Task item » Beginning at the top of the material, repeat each line exactly, and stop once the line with "Match the spectrum to a structure." has been written.

+--

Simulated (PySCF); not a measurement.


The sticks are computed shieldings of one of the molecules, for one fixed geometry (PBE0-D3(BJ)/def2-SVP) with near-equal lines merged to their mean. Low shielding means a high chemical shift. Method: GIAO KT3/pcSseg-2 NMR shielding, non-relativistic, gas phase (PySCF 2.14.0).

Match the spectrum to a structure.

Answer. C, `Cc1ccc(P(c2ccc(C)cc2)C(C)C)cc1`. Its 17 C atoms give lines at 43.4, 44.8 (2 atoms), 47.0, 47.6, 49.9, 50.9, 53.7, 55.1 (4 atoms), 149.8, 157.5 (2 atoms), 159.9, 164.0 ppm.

+--

Task result »
Simulated (PySCF); not a measurement.


The sticks are computed shieldings of one of the molecules, for one fixed geometry (PBE0-D3(BJ)/def2-SVP) with near-equal lines merged to their mean. Low shielding means a high chemical shift. Method: GIAO KT3/pcSseg-2 NMR shielding, non-relativistic, gas phase (PySCF 2.14.0).

Match the spectrum to a structure.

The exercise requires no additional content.